(Given data)
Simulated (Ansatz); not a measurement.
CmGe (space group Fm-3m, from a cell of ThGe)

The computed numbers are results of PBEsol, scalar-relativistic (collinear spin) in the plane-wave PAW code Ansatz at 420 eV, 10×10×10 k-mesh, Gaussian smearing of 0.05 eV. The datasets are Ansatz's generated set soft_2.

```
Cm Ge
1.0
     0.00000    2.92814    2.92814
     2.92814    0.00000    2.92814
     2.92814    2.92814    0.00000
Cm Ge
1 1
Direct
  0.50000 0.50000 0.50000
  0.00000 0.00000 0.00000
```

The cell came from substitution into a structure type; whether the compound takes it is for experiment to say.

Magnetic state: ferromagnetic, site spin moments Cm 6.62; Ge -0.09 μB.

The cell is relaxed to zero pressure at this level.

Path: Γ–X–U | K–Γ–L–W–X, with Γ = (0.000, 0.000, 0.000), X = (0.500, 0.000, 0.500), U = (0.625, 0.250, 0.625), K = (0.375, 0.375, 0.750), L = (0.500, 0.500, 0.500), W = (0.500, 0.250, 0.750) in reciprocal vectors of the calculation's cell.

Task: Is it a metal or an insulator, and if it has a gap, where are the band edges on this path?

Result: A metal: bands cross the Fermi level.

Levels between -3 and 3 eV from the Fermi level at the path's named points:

(Work order) Print the data word for word.

(Response box)
Simulated (Ansatz); not a measurement.
CmGe (space group Fm-3m, from a cell of ThGe)

The computed numbers are results of PBEsol, scalar-relativistic (collinear spin) in the plane-wave PAW code Ansatz at 420 eV, 10×10×10 k-mesh, Gaussian smearing of 0.05 eV. The datasets are Ansatz's generated set soft_2.

```
Cm Ge
1.0
     0.00000    2.92814    2.92814
     2.92814    0.00000    2.92814
     2.92814    2.92814    0.00000
Cm Ge
1 1
Direct
  0.50000 0.50000 0.50000
  0.00000 0.00000 0.00000
```

The cell came from substitution into a structure type; whether the compound takes it is for experiment to say.

Magnetic state: ferromagnetic, site spin moments Cm 6.62; Ge -0.09 μB.

The cell is relaxed to zero pressure at this level.

Path: Γ–X–U | K–Γ–L–W–X, with Γ = (0.000, 0.000, 0.000), X = (0.500, 0.000, 0.500), U = (0.625, 0.250, 0.625), K = (0.375, 0.375, 0.750), L = (0.500, 0.500, 0.500), W = (0.500, 0.250, 0.750) in reciprocal vectors of the calculation's cell.

Task: Is it a metal or an insulator, and if it has a gap, where are the band edges on this path?

Result: A metal: bands cross the Fermi level.

Levels between -3 and 3 eV from the Fermi level at the path's named points:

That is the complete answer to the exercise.